WORK ITEM:
Write each line again exactly as it is, from the opening line of the records below through the one containing "6 | 15.05 |", and add nothing.

──────── GIVEN DATA ────────
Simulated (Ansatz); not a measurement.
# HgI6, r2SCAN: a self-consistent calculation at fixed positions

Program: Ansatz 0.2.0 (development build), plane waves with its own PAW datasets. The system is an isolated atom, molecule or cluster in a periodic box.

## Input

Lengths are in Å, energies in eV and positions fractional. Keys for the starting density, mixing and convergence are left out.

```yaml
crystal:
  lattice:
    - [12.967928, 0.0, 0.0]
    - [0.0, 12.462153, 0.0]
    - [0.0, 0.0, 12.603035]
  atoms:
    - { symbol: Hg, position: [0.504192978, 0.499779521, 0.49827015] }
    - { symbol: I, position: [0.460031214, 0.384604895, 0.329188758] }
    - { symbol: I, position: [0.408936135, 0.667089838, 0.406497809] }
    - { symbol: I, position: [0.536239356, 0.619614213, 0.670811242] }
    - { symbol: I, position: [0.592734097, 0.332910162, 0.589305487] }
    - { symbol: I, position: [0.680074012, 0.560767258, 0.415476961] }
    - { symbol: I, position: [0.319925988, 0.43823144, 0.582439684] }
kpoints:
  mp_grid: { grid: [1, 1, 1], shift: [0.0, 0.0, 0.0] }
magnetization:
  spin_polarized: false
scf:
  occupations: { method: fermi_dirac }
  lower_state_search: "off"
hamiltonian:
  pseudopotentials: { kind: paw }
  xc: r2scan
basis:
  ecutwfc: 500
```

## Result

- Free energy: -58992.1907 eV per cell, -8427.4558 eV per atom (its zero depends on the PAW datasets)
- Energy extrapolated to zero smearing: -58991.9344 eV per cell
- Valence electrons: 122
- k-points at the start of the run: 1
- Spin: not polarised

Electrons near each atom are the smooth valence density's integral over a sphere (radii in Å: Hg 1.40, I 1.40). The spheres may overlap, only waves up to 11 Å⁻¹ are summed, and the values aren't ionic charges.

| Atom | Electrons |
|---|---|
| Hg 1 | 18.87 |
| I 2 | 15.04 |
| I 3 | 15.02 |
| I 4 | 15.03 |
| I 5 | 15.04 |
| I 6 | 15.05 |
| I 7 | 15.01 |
────────

RESPONSE AREA:
Simulated (Ansatz); not a measurement.
# HgI6, r2SCAN: a self-consistent calculation at fixed positions

Program: Ansatz 0.2.0 (development build), plane waves with its own PAW datasets. The system is an isolated atom, molecule or cluster in a periodic box.

## Input

Lengths are in Å, energies in eV and positions fractional. Keys for the starting density, mixing and convergence are left out.

```yaml
crystal:
  lattice:
    - [12.967928, 0.0, 0.0]
    - [0.0, 12.462153, 0.0]
    - [0.0, 0.0, 12.603035]
  atoms:
    - { symbol: Hg, position: [0.504192978, 0.499779521, 0.49827015] }
    - { symbol: I, position: [0.460031214, 0.384604895, 0.329188758] }
    - { symbol: I, position: [0.408936135, 0.667089838, 0.406497809] }
    - { symbol: I, position: [0.536239356, 0.619614213, 0.670811242] }
    - { symbol: I, position: [0.592734097, 0.332910162, 0.589305487] }
    - { symbol: I, position: [0.680074012, 0.560767258, 0.415476961] }
    - { symbol: I, position: [0.319925988, 0.43823144, 0.582439684] }
kpoints:
  mp_grid: { grid: [1, 1, 1], shift: [0.0, 0.0, 0.0] }
magnetization:
  spin_polarized: false
scf:
  occupations: { method: fermi_dirac }
  lower_state_search: "off"
hamiltonian:
  pseudopotentials: { kind: paw }
  xc: r2scan
basis:
  ecutwfc: 500
```

## Result

- Free energy: -58992.1907 eV per cell, -8427.4558 eV per atom (its zero depends on the PAW datasets)
- Energy extrapolated to zero smearing: -58991.9344 eV per cell
- Valence electrons: 122
- k-points at the start of the run: 1
- Spin: not polarised

Electrons near each atom are the smooth valence density's integral over a sphere (radii in Å: Hg 1.40, I 1.40). The spheres may overlap, only waves up to 11 Å⁻¹ are summed, and the values aren't ionic charges.

| Atom | Electrons |
|---|---|
| Hg 1 | 18.87 |
| I 2 | 15.04 |
| I 3 | 15.02 |
| I 4 | 15.03 |
| I 5 | 15.04 |
| I 6 | 15.05 |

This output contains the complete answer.